→ Work order: Every entry that appears below is to be output exactly.

▼
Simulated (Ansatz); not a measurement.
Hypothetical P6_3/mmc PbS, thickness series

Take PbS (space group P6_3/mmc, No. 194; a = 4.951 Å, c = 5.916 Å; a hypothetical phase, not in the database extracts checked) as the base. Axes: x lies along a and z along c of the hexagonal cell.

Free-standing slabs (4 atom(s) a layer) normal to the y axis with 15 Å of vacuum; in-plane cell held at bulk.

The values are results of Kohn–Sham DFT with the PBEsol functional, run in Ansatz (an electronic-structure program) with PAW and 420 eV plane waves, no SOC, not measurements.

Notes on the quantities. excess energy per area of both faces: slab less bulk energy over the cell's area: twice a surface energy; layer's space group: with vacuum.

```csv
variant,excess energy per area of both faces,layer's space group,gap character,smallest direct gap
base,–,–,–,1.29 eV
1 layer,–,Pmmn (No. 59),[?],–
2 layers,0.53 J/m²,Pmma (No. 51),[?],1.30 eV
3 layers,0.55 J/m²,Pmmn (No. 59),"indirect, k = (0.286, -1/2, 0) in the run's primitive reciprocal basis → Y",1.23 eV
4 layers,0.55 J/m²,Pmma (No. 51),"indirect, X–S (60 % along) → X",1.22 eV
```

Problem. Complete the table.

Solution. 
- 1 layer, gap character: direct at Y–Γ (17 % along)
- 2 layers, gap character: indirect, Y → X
▲

→ Task response:
Simulated (Ansatz); not a measurement.
Hypothetical P6_3/mmc PbS, thickness series

Take PbS (space group P6_3/mmc, No. 194; a = 4.951 Å, c = 5.916 Å; a hypothetical phase, not in the database extracts checked) as the base. Axes: x lies along a and z along c of the hexagonal cell.

Free-standing slabs (4 atom(s) a layer) normal to the y axis with 15 Å of vacuum; in-plane cell held at bulk.

The values are results of Kohn–Sham DFT with the PBEsol functional, run in Ansatz (an electronic-structure program) with PAW and 420 eV plane waves, no SOC, not measurements.

Notes on the quantities. excess energy per area of both faces: slab less bulk energy over the cell's area: twice a surface energy; layer's space group: with vacuum.

```csv
variant,excess energy per area of both faces,layer's space group,gap character,smallest direct gap
base,–,–,–,1.29 eV
1 layer,–,Pmmn (No. 59),[?],–
2 layers,0.53 J/m²,Pmma (No. 51),[?],1.30 eV
3 layers,0.55 J/m²,Pmmn (No. 59),"indirect, k = (0.286, -1/2, 0) in the run's primitive reciprocal basis → Y",1.23 eV
4 layers,0.55 J/m²,Pmma (No. 51),"indirect, X–S (60 % along) → X",1.22 eV
```

Problem. Complete the table.

Solution. 
- 1 layer, gap character: direct at Y–Γ (17 % along)
- 2 layers, gap character: indirect, Y → X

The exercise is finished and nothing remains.